○ ○ ○ ○ ○ ○ ○

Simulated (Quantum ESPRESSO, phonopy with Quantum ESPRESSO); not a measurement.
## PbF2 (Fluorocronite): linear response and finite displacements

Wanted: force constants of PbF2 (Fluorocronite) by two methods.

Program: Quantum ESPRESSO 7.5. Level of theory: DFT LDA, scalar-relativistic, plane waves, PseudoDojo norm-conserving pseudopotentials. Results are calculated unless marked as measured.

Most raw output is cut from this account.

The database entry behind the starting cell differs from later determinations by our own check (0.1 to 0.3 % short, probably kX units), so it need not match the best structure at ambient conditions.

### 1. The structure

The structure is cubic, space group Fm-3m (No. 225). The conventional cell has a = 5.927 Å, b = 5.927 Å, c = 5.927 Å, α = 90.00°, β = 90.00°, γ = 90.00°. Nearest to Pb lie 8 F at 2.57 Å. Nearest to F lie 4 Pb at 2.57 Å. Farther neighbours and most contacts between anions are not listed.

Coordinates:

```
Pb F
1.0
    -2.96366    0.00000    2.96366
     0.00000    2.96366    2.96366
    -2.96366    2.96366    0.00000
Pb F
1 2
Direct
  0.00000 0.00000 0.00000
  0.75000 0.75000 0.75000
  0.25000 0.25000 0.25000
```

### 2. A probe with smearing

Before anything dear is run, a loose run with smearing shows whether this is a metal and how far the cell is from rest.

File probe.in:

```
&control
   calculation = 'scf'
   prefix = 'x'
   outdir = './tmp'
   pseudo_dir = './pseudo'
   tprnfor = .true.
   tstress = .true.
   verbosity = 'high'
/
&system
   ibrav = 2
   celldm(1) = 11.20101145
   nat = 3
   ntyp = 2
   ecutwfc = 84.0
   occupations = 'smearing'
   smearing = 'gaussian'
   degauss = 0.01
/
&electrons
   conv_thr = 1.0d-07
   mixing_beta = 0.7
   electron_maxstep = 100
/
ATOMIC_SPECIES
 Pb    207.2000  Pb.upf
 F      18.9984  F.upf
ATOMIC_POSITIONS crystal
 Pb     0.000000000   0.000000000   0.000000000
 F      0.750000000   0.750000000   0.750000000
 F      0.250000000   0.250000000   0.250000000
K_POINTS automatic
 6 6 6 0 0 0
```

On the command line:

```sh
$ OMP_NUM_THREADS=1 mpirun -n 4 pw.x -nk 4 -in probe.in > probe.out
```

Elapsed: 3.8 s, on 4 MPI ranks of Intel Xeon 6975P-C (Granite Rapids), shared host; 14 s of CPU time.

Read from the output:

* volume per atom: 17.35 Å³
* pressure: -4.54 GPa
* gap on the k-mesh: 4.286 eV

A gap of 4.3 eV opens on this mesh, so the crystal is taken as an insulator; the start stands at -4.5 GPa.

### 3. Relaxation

○ ○ ○ ○ ○ ○ ○

◆ **WORK REQUEST**
Quote the records from their first line to the line with "Most raw output is cut from this account.", inclusive, without adding or dropping anything.

◆ **RESPONSE**
Simulated (Quantum ESPRESSO, phonopy with Quantum ESPRESSO); not a measurement.
## PbF2 (Fluorocronite): linear response and finite displacements

Wanted: force constants of PbF2 (Fluorocronite) by two methods.

Program: Quantum ESPRESSO 7.5. Level of theory: DFT LDA, scalar-relativistic, plane waves, PseudoDojo norm-conserving pseudopotentials. Results are calculated unless marked as measured.

Most raw output is cut from this account.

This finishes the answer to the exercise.